=== Work request ===
Quote the whole listing verbatim.

=== Recorded information ===
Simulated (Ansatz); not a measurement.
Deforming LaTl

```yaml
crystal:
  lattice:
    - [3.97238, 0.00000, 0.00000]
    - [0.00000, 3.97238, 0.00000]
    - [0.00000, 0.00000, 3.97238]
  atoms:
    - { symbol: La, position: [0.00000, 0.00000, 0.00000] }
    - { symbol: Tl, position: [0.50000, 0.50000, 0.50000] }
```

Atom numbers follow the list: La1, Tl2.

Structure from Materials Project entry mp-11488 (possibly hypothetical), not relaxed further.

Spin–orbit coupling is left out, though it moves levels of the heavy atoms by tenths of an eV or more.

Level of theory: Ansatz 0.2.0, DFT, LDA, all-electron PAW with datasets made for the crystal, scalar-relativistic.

=== Worked solution ===
Simulated (Ansatz); not a measurement.
Deforming LaTl

```yaml
crystal:
  lattice:
    - [3.97238, 0.00000, 0.00000]
    - [0.00000, 3.97238, 0.00000]
    - [0.00000, 0.00000, 3.97238]
  atoms:
    - { symbol: La, position: [0.00000, 0.00000, 0.00000] }
    - { symbol: Tl, position: [0.50000, 0.50000, 0.50000] }
```

Atom numbers follow the list: La1, Tl2.

Structure from Materials Project entry mp-11488 (possibly hypothetical), not relaxed further.

Spin–orbit coupling is left out, though it moves levels of the heavy atoms by tenths of an eV or more.

Level of theory: Ansatz 0.2.0, DFT, LDA, all-electron PAW with datasets made for the crystal, scalar-relativistic.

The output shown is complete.